### BRIEF
Exactly the lines from the start of the data through the line containing "Level of theory: DFT" should be output, with both ends kept and nothing added.

### AVAILABLE DATA
◆ ◆ ◆ ◆

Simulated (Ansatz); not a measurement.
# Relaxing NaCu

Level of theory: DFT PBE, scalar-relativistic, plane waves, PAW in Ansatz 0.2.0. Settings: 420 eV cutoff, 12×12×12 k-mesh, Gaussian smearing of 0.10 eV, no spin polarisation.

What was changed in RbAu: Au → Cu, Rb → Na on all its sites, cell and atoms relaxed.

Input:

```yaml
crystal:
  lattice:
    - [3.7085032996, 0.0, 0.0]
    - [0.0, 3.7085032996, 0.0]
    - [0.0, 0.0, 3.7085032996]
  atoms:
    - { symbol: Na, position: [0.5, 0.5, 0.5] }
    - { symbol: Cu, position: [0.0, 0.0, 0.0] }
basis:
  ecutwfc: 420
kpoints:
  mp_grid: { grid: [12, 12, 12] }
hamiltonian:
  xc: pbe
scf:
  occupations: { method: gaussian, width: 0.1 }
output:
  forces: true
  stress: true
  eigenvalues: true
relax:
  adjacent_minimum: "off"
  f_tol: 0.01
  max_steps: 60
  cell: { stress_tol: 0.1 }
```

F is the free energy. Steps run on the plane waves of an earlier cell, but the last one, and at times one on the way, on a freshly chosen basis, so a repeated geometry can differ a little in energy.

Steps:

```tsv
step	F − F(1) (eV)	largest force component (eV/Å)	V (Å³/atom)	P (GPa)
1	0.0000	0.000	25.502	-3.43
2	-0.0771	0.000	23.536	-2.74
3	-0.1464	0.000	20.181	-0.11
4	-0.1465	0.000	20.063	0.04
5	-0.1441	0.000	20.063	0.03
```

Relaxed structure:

◆ ◆ ◆ ◆

### ANSWER SECTION
Simulated (Ansatz); not a measurement.
# Relaxing NaCu

Level of theory: DFT PBE, scalar-relativistic, plane waves, PAW in Ansatz 0.2.0. Settings: 420 eV cutoff, 12×12×12 k-mesh, Gaussian smearing of 0.10 eV, no spin polarisation.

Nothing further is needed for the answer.